* [RECORDED DATA]:
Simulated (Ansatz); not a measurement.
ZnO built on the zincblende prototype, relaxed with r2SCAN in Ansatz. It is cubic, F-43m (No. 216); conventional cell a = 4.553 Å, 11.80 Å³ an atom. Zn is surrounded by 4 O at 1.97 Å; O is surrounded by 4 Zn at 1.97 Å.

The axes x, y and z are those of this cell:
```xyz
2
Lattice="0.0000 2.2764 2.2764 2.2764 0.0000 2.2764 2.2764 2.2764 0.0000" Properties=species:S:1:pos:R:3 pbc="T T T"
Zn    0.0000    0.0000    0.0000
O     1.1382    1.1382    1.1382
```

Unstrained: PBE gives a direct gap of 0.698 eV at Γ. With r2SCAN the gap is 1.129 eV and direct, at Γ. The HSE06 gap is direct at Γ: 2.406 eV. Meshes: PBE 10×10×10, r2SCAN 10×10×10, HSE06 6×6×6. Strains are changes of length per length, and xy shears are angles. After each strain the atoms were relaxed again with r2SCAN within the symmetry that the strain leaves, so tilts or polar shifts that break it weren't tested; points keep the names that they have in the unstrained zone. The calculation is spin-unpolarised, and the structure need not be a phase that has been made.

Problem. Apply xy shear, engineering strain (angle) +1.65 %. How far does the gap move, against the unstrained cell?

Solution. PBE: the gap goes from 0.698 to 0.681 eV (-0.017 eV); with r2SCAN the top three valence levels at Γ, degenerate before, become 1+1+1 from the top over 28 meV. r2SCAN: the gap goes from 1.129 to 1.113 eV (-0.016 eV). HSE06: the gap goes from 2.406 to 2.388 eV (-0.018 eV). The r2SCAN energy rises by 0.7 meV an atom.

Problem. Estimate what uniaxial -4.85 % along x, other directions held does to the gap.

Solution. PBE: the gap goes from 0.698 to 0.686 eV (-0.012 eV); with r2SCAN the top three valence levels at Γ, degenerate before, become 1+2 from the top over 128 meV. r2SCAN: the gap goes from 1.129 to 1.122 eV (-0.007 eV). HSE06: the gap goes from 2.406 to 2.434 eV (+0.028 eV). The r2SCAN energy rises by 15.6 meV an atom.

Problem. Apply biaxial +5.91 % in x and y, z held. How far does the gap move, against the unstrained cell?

* [WORK REQUEST]: Only the lines from the top of the data through the line that contains "Solution. PBE: the gap goes from 0.698 to 0.686" should be quoted, exactly as they stand.

* [YOUR RESPONSE]:
Simulated (Ansatz); not a measurement.
ZnO built on the zincblende prototype, relaxed with r2SCAN in Ansatz. It is cubic, F-43m (No. 216); conventional cell a = 4.553 Å, 11.80 Å³ an atom. Zn is surrounded by 4 O at 1.97 Å; O is surrounded by 4 Zn at 1.97 Å.

The axes x, y and z are those of this cell:
```xyz
2
Lattice="0.0000 2.2764 2.2764 2.2764 0.0000 2.2764 2.2764 2.2764 0.0000" Properties=species:S:1:pos:R:3 pbc="T T T"
Zn    0.0000    0.0000    0.0000
O     1.1382    1.1382    1.1382
```

Unstrained: PBE gives a direct gap of 0.698 eV at Γ. With r2SCAN the gap is 1.129 eV and direct, at Γ. The HSE06 gap is direct at Γ: 2.406 eV. Meshes: PBE 10×10×10, r2SCAN 10×10×10, HSE06 6×6×6. Strains are changes of length per length, and xy shears are angles. After each strain the atoms were relaxed again with r2SCAN within the symmetry that the strain leaves, so tilts or polar shifts that break it weren't tested; points keep the names that they have in the unstrained zone. The calculation is spin-unpolarised, and the structure need not be a phase that has been made.

Problem. Apply xy shear, engineering strain (angle) +1.65 %. How far does the gap move, against the unstrained cell?

Solution. PBE: the gap goes from 0.698 to 0.681 eV (-0.017 eV); with r2SCAN the top three valence levels at Γ, degenerate before, become 1+1+1 from the top over 28 meV. r2SCAN: the gap goes from 1.129 to 1.113 eV (-0.016 eV). HSE06: the gap goes from 2.406 to 2.388 eV (-0.018 eV). The r2SCAN energy rises by 0.7 meV an atom.

Problem. Estimate what uniaxial -4.85 % along x, other directions held does to the gap.

Solution. PBE: the gap goes from 0.698 to 0.686 eV (-0.012 eV); with r2SCAN the top three valence levels at Γ, degenerate before, become 1+2 from the top over 128 meV. r2SCAN: the gap goes from 1.129 to 1.122 eV (-0.007 eV). HSE06: the gap goes from 2.406 to 2.434 eV (+0.028 eV). The r2SCAN energy rises by 15.6 meV an atom.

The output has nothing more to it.